EXCERPTED RECORDS Start Marker

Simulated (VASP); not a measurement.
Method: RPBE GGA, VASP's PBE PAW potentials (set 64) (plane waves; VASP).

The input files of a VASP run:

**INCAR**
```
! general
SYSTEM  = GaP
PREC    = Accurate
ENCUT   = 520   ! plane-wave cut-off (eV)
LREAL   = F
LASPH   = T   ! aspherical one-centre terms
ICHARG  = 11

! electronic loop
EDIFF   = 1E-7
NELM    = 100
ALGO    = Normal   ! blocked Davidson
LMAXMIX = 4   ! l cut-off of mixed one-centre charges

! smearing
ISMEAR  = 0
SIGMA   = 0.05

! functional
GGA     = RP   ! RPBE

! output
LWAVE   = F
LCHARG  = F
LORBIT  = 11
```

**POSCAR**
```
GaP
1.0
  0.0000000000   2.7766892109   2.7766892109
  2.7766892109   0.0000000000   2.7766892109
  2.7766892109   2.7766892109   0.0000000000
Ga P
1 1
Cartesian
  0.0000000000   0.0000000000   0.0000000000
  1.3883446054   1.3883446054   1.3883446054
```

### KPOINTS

EXCERPTED RECORDS End Marker

ACTIVITY:
Reproduce the material above in full, word for word.

WRITTEN RESPONSE:
Simulated (VASP); not a measurement.
Method: RPBE GGA, VASP's PBE PAW potentials (set 64) (plane waves; VASP).

The input files of a VASP run:

**INCAR**
```
! general
SYSTEM  = GaP
PREC    = Accurate
ENCUT   = 520   ! plane-wave cut-off (eV)
LREAL   = F
LASPH   = T   ! aspherical one-centre terms
ICHARG  = 11

! electronic loop
EDIFF   = 1E-7
NELM    = 100
ALGO    = Normal   ! blocked Davidson
LMAXMIX = 4   ! l cut-off of mixed one-centre charges

! smearing
ISMEAR  = 0
SIGMA   = 0.05

! functional
GGA     = RP   ! RPBE

! output
LWAVE   = F
LCHARG  = F
LORBIT  = 11
```

**POSCAR**
```
GaP
1.0
  0.0000000000   2.7766892109   2.7766892109
  2.7766892109   0.0000000000   2.7766892109
  2.7766892109   2.7766892109   0.0000000000
Ga P
1 1
Cartesian
  0.0000000000   0.0000000000   0.0000000000
  1.3883446054   1.3883446054   1.3883446054
```

### KPOINTS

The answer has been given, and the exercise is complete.